> BRIEF:
Hand back each record exactly as you find it.

> SUPPLIED MATERIAL:
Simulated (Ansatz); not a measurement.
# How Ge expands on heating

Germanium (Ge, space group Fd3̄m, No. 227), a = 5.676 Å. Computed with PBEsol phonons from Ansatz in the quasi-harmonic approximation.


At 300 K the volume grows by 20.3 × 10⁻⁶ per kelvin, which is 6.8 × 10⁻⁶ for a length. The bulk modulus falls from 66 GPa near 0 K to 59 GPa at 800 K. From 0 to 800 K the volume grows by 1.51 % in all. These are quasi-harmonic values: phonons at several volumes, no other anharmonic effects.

> TASK RESULT:
Simulated (Ansatz); not a measurement.
# How Ge expands on heating

Germanium (Ge, space group Fd3̄m, No. 227), a = 5.676 Å. Computed with PBEsol phonons from Ansatz in the quasi-harmonic approximation.


At 300 K the volume grows by 20.3 × 10⁻⁶ per kelvin, which is 6.8 × 10⁻⁶ for a length. The bulk modulus falls from 66 GPa near 0 K to 59 GPa at 800 K. From 0 to 800 K the volume grows by 1.51 % in all. These are quasi-harmonic values: phonons at several volumes, no other anharmonic effects.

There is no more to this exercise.